## Exercise
Your reply should be the full listing, copied exactly.

## Supplied records
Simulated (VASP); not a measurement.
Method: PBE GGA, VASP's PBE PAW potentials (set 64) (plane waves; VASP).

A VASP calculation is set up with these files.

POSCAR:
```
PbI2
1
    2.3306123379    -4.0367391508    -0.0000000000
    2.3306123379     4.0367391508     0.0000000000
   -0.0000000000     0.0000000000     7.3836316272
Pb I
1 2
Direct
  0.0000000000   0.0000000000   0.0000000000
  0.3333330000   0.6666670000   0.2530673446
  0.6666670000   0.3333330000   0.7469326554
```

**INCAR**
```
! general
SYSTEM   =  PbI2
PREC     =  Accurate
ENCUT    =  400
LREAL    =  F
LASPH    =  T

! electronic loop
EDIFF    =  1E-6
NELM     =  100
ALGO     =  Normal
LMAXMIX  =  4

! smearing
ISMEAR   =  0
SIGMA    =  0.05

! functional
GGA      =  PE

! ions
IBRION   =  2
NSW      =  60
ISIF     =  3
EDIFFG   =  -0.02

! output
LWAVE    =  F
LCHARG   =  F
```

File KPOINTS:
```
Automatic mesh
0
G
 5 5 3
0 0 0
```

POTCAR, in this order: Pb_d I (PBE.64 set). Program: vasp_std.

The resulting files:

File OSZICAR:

## Task output
Simulated (VASP); not a measurement.
Method: PBE GGA, VASP's PBE PAW potentials (set 64) (plane waves; VASP).

A VASP calculation is set up with these files.

POSCAR:
```
PbI2
1
    2.3306123379    -4.0367391508    -0.0000000000
    2.3306123379     4.0367391508     0.0000000000
   -0.0000000000     0.0000000000     7.3836316272
Pb I
1 2
Direct
  0.0000000000   0.0000000000   0.0000000000
  0.3333330000   0.6666670000   0.2530673446
  0.6666670000   0.3333330000   0.7469326554
```

**INCAR**
```
! general
SYSTEM   =  PbI2
PREC     =  Accurate
ENCUT    =  400
LREAL    =  F
LASPH    =  T

! electronic loop
EDIFF    =  1E-6
NELM     =  100
ALGO     =  Normal
LMAXMIX  =  4

! smearing
ISMEAR   =  0
SIGMA    =  0.05

! functional
GGA      =  PE

! ions
IBRION   =  2
NSW      =  60
ISIF     =  3
EDIFFG   =  -0.02

! output
LWAVE    =  F
LCHARG   =  F
```

File KPOINTS:
```
Automatic mesh
0
G
 5 5 3
0 0 0
```

POTCAR, in this order: Pb_d I (PBE.64 set). Program: vasp_std.

The resulting files:

File OSZICAR:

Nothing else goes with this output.